Work item: Give back the entries in full, exactly as they are written.

Dataset entries:
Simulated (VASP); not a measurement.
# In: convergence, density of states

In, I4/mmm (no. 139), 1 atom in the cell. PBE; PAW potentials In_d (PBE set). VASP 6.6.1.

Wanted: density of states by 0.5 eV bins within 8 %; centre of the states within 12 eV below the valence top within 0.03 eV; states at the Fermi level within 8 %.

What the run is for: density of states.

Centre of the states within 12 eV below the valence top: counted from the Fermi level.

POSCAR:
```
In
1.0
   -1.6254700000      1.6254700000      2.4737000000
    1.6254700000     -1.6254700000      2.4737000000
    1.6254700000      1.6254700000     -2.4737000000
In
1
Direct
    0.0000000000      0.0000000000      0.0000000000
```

Task solution:
Simulated (VASP); not a measurement.
# In: convergence, density of states

In, I4/mmm (no. 139), 1 atom in the cell. PBE; PAW potentials In_d (PBE set). VASP 6.6.1.

Wanted: density of states by 0.5 eV bins within 8 %; centre of the states within 12 eV below the valence top within 0.03 eV; states at the Fermi level within 8 %.

What the run is for: density of states.

Centre of the states within 12 eV below the valence top: counted from the Fermi level.

POSCAR:
```
In
1.0
   -1.6254700000      1.6254700000      2.4737000000
    1.6254700000     -1.6254700000      2.4737000000
    1.6254700000      1.6254700000     -2.4737000000
In
1
Direct
    0.0000000000      0.0000000000      0.0000000000
```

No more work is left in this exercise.